● **Requirement**
Print the complete listing so that it matches the original exactly.

● **Data for analysis**
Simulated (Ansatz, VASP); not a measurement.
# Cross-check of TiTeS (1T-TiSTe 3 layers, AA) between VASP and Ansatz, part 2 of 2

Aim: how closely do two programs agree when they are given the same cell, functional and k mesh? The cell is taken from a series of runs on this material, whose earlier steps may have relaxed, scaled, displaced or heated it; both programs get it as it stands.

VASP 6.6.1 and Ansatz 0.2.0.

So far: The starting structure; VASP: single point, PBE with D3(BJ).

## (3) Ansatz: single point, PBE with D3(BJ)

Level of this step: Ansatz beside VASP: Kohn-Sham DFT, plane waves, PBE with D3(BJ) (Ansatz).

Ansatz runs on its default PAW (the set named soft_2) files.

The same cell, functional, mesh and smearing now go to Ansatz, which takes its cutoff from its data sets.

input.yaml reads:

● **Exercise result**
Simulated (Ansatz, VASP); not a measurement.
# Cross-check of TiTeS (1T-TiSTe 3 layers, AA) between VASP and Ansatz, part 2 of 2

Aim: how closely do two programs agree when they are given the same cell, functional and k mesh? The cell is taken from a series of runs on this material, whose earlier steps may have relaxed, scaled, displaced or heated it; both programs get it as it stands.

VASP 6.6.1 and Ansatz 0.2.0.

So far: The starting structure; VASP: single point, PBE with D3(BJ).

## (3) Ansatz: single point, PBE with D3(BJ)

Level of this step: Ansatz beside VASP: Kohn-Sham DFT, plane waves, PBE with D3(BJ) (Ansatz).

Ansatz runs on its default PAW (the set named soft_2) files.

The same cell, functional, mesh and smearing now go to Ansatz, which takes its cutoff from its data sets.

input.yaml reads:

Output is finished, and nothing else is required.